### Work order
Below are entries. Reproduce exactly the lines between the line holding "The transmission of" and the line holding "At the Fermi", inclusive, and only those.

════════════════

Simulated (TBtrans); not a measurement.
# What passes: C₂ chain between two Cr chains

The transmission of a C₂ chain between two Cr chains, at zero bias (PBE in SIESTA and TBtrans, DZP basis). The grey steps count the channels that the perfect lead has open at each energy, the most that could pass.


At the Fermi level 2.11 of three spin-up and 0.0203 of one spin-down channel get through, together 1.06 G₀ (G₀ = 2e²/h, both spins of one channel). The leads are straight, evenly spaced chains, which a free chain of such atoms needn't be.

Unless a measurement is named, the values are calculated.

════════════════

### Answer area
The transmission of a C₂ chain between two Cr chains, at zero bias (PBE in SIESTA and TBtrans, DZP basis). The grey steps count the channels that the perfect lead has open at each energy, the most that could pass.


At the Fermi level 2.11 of three spin-up and 0.0203 of one spin-down channel get through, together 1.06 G₀ (G₀ = 2e²/h, both spins of one channel). The leads are straight, evenly spaced chains, which a free chain of such atoms needn't be.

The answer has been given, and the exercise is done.